━━━━━━

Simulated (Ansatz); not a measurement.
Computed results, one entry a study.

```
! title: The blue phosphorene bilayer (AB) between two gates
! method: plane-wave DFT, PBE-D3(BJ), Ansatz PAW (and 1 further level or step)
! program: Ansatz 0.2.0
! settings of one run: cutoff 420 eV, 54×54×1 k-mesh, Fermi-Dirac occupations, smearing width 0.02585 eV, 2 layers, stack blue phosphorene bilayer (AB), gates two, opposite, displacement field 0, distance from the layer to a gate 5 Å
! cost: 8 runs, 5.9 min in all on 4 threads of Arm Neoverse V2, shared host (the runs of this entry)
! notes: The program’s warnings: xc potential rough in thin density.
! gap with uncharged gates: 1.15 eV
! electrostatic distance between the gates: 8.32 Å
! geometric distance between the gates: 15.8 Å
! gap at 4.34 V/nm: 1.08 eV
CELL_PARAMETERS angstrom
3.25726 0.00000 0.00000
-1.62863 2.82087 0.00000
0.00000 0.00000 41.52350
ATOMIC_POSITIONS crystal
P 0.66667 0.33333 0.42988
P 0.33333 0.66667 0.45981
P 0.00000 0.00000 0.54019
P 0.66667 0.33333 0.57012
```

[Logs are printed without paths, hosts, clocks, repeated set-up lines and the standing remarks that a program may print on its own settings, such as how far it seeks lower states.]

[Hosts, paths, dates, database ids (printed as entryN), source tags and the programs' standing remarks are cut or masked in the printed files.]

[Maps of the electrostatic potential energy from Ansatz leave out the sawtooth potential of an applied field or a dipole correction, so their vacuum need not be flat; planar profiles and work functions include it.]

━━━━━━

__Assigned task__.
From the line that has "[Logs are printed" through the line that has "[Hosts, paths, dates, database", copy every line exactly as it appears above, and leave out all others.

__Answer box__.
[Logs are printed without paths, hosts, clocks, repeated set-up lines and the standing remarks that a program may print on its own settings, such as how far it seeks lower states.]

[Hosts, paths, dates, database ids (printed as entryN), source tags and the programs' standing remarks are cut or masked in the printed files.]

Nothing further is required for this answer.